◆ Data excerpts ◆
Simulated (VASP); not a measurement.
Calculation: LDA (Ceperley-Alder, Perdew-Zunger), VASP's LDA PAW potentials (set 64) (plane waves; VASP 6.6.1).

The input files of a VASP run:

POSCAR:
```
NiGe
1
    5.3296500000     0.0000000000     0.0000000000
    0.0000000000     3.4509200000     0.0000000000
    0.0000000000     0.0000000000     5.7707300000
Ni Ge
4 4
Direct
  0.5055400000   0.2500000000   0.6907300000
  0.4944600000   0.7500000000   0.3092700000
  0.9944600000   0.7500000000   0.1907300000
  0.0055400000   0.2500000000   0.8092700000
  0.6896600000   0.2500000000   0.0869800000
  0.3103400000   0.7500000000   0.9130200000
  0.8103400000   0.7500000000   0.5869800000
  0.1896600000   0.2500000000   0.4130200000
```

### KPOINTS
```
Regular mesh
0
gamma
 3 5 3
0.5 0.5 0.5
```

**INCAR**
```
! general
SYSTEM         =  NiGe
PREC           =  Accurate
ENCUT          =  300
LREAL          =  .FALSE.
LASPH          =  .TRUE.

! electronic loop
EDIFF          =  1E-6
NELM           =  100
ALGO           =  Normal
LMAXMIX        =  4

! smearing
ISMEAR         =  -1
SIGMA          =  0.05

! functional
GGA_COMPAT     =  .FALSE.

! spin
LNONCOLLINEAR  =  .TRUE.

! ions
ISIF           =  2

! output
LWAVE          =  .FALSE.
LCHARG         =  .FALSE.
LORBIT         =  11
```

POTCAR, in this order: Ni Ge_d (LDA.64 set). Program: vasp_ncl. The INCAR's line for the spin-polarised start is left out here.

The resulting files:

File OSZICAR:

◆ Action item ◆
Please give back the records exactly as written, beginning at the first line and including the line that holds "POTCAR, in this" as the last.

◆ Problem solution ◆
Simulated (VASP); not a measurement.
Calculation: LDA (Ceperley-Alder, Perdew-Zunger), VASP's LDA PAW potentials (set 64) (plane waves; VASP 6.6.1).

The input files of a VASP run:

POSCAR:
```
NiGe
1
    5.3296500000     0.0000000000     0.0000000000
    0.0000000000     3.4509200000     0.0000000000
    0.0000000000     0.0000000000     5.7707300000
Ni Ge
4 4
Direct
  0.5055400000   0.2500000000   0.6907300000
  0.4944600000   0.7500000000   0.3092700000
  0.9944600000   0.7500000000   0.1907300000
  0.0055400000   0.2500000000   0.8092700000
  0.6896600000   0.2500000000   0.0869800000
  0.3103400000   0.7500000000   0.9130200000
  0.8103400000   0.7500000000   0.5869800000
  0.1896600000   0.2500000000   0.4130200000
```

### KPOINTS
```
Regular mesh
0
gamma
 3 5 3
0.5 0.5 0.5
```

**INCAR**
```
! general
SYSTEM         =  NiGe
PREC           =  Accurate
ENCUT          =  300
LREAL          =  .FALSE.
LASPH          =  .TRUE.

! electronic loop
EDIFF          =  1E-6
NELM           =  100
ALGO           =  Normal
LMAXMIX        =  4

! smearing
ISMEAR         =  -1
SIGMA          =  0.05

! functional
GGA_COMPAT     =  .FALSE.

! spin
LNONCOLLINEAR  =  .TRUE.

! ions
ISIF           =  2

! output
LWAVE          =  .FALSE.
LCHARG         =  .FALSE.
LORBIT         =  11
```

POTCAR, in this order: Ni Ge_d (LDA.64 set). Program: vasp_ncl. The INCAR's line for the spin-polarised start is left out here.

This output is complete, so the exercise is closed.